________
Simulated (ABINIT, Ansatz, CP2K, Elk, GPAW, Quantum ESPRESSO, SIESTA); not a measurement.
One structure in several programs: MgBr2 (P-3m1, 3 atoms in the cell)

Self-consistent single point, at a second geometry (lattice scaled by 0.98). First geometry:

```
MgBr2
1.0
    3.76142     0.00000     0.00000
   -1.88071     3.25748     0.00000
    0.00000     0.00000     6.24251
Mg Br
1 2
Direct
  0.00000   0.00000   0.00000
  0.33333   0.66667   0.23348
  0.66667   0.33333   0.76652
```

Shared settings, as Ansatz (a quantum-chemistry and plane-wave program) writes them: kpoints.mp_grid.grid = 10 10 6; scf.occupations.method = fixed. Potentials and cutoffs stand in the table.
________

- _REQUIREMENT_: Word for word, restate all of the entries.

- _WRITTEN REPLY_:
Simulated (ABINIT, Ansatz, CP2K, Elk, GPAW, Quantum ESPRESSO, SIESTA); not a measurement.
One structure in several programs: MgBr2 (P-3m1, 3 atoms in the cell)

Self-consistent single point, at a second geometry (lattice scaled by 0.98). First geometry:

```
MgBr2
1.0
    3.76142     0.00000     0.00000
   -1.88071     3.25748     0.00000
    0.00000     0.00000     6.24251
Mg Br
1 2
Direct
  0.00000   0.00000   0.00000
  0.33333   0.66667   0.23348
  0.66667   0.33333   0.76652
```

Shared settings, as Ansatz (a quantum-chemistry and plane-wave program) writes them: kpoints.mp_grid.grid = 10 10 6; scf.occupations.method = fixed. Potentials and cutoffs stand in the table.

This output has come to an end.